Every entry, from the first to the last, should be written out exactly.

▶

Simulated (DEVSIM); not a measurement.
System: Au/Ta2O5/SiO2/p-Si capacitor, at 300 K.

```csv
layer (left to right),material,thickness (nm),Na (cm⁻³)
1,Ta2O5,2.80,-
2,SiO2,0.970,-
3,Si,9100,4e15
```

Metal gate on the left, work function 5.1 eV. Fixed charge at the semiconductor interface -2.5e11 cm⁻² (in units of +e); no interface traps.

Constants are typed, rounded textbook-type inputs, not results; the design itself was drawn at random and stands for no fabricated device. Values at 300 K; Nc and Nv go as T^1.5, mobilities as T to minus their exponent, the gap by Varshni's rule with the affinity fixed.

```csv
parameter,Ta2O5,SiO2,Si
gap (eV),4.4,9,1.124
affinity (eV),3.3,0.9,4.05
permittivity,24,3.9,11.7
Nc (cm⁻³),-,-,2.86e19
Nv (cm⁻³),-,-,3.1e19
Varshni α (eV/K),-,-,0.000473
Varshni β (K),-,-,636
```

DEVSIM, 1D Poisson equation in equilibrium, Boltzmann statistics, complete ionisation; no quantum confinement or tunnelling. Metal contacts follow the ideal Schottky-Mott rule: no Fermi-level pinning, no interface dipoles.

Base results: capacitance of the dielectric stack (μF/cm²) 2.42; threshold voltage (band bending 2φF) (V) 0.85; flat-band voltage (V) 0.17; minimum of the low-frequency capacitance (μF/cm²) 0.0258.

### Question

◀

— Your solution —
Simulated (DEVSIM); not a measurement.
System: Au/Ta2O5/SiO2/p-Si capacitor, at 300 K.

```csv
layer (left to right),material,thickness (nm),Na (cm⁻³)
1,Ta2O5,2.80,-
2,SiO2,0.970,-
3,Si,9100,4e15
```

Metal gate on the left, work function 5.1 eV. Fixed charge at the semiconductor interface -2.5e11 cm⁻² (in units of +e); no interface traps.

Constants are typed, rounded textbook-type inputs, not results; the design itself was drawn at random and stands for no fabricated device. Values at 300 K; Nc and Nv go as T^1.5, mobilities as T to minus their exponent, the gap by Varshni's rule with the affinity fixed.

```csv
parameter,Ta2O5,SiO2,Si
gap (eV),4.4,9,1.124
affinity (eV),3.3,0.9,4.05
permittivity,24,3.9,11.7
Nc (cm⁻³),-,-,2.86e19
Nv (cm⁻³),-,-,3.1e19
Varshni α (eV/K),-,-,0.000473
Varshni β (K),-,-,636
```

DEVSIM, 1D Poisson equation in equilibrium, Boltzmann statistics, complete ionisation; no quantum confinement or tunnelling. Metal contacts follow the ideal Schottky-Mott rule: no Fermi-level pinning, no interface dipoles.

Base results: capacitance of the dielectric stack (μF/cm²) 2.42; threshold voltage (band bending 2φF) (V) 0.85; flat-band voltage (V) 0.17; minimum of the low-frequency capacitance (μF/cm²) 0.0258.

### Question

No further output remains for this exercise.